■ **STORED DATA**:
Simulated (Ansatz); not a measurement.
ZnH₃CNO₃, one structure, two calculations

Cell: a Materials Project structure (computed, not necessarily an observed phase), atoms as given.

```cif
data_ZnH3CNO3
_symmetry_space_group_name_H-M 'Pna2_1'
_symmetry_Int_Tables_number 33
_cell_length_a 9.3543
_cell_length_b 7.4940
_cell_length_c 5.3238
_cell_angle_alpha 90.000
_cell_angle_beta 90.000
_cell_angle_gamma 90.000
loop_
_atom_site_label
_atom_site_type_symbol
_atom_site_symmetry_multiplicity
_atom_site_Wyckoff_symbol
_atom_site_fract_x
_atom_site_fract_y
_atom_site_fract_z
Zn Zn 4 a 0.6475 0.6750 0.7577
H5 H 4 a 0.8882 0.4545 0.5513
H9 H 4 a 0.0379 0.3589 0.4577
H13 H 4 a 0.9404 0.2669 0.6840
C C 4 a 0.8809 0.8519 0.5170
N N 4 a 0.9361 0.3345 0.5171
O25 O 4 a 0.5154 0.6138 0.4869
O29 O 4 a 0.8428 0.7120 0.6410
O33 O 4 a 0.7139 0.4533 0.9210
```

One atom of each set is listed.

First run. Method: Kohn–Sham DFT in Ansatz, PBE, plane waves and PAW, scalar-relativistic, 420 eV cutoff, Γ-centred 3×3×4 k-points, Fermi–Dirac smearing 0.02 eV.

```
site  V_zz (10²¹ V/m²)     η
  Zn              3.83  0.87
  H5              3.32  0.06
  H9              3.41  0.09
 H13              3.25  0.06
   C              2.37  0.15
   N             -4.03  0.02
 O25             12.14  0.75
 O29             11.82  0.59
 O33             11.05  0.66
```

■ **WORK ITEM**: Transcribe the data above verbatim.

■ **TASK RESULT**:
Simulated (Ansatz); not a measurement.
ZnH₃CNO₃, one structure, two calculations

Cell: a Materials Project structure (computed, not necessarily an observed phase), atoms as given.

```cif
data_ZnH3CNO3
_symmetry_space_group_name_H-M 'Pna2_1'
_symmetry_Int_Tables_number 33
_cell_length_a 9.3543
_cell_length_b 7.4940
_cell_length_c 5.3238
_cell_angle_alpha 90.000
_cell_angle_beta 90.000
_cell_angle_gamma 90.000
loop_
_atom_site_label
_atom_site_type_symbol
_atom_site_symmetry_multiplicity
_atom_site_Wyckoff_symbol
_atom_site_fract_x
_atom_site_fract_y
_atom_site_fract_z
Zn Zn 4 a 0.6475 0.6750 0.7577
H5 H 4 a 0.8882 0.4545 0.5513
H9 H 4 a 0.0379 0.3589 0.4577
H13 H 4 a 0.9404 0.2669 0.6840
C C 4 a 0.8809 0.8519 0.5170
N N 4 a 0.9361 0.3345 0.5171
O25 O 4 a 0.5154 0.6138 0.4869
O29 O 4 a 0.8428 0.7120 0.6410
O33 O 4 a 0.7139 0.4533 0.9210
```

One atom of each set is listed.

First run. Method: Kohn–Sham DFT in Ansatz, PBE, plane waves and PAW, scalar-relativistic, 420 eV cutoff, Γ-centred 3×3×4 k-points, Fermi–Dirac smearing 0.02 eV.

```
site  V_zz (10²¹ V/m²)     η
  Zn              3.83  0.87
  H5              3.32  0.06
  H9              3.41  0.09
 H13              3.25  0.06
   C              2.37  0.15
   N             -4.03  0.02
 O25             12.14  0.75
 O29             11.82  0.59
 O33             11.05  0.66
```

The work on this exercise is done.